## RECORDS SHOWN:
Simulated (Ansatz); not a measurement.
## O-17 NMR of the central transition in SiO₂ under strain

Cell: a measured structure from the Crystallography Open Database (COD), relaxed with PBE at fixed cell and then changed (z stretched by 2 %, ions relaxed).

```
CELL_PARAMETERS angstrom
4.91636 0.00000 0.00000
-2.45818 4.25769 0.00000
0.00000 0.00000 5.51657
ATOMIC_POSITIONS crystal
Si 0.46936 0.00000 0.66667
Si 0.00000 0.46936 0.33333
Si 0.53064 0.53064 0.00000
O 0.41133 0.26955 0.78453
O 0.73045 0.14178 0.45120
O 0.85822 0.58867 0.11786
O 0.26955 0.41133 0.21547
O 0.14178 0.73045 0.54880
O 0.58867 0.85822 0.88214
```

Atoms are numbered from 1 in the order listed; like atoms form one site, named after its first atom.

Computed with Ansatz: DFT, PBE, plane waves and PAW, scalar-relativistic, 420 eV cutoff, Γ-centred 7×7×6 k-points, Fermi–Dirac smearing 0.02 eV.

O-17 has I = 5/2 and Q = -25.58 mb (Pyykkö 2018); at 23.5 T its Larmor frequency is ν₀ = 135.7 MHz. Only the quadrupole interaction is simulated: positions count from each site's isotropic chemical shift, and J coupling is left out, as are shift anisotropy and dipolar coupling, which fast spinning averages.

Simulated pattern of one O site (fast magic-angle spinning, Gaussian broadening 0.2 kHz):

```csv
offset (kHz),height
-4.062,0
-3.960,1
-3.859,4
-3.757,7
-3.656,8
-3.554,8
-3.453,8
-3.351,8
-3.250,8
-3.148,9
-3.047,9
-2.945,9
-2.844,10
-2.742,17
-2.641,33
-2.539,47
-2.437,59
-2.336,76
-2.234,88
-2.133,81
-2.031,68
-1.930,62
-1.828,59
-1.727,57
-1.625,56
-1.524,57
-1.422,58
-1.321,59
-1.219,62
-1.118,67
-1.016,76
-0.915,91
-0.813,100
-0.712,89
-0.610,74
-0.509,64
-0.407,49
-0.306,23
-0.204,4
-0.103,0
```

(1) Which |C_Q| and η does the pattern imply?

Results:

## ACTIVITY:
Beginning at the first line of the records, give again each line exactly as written, ending with the line that contains "Computed with Ansatz: DFT, PBE, plane".

## WRITTEN SOLUTION:
Simulated (Ansatz); not a measurement.
## O-17 NMR of the central transition in SiO₂ under strain

Cell: a measured structure from the Crystallography Open Database (COD), relaxed with PBE at fixed cell and then changed (z stretched by 2 %, ions relaxed).

```
CELL_PARAMETERS angstrom
4.91636 0.00000 0.00000
-2.45818 4.25769 0.00000
0.00000 0.00000 5.51657
ATOMIC_POSITIONS crystal
Si 0.46936 0.00000 0.66667
Si 0.00000 0.46936 0.33333
Si 0.53064 0.53064 0.00000
O 0.41133 0.26955 0.78453
O 0.73045 0.14178 0.45120
O 0.85822 0.58867 0.11786
O 0.26955 0.41133 0.21547
O 0.14178 0.73045 0.54880
O 0.58867 0.85822 0.88214
```

Atoms are numbered from 1 in the order listed; like atoms form one site, named after its first atom.

Computed with Ansatz: DFT, PBE, plane waves and PAW, scalar-relativistic, 420 eV cutoff, Γ-centred 7×7×6 k-points, Fermi–Dirac smearing 0.02 eV.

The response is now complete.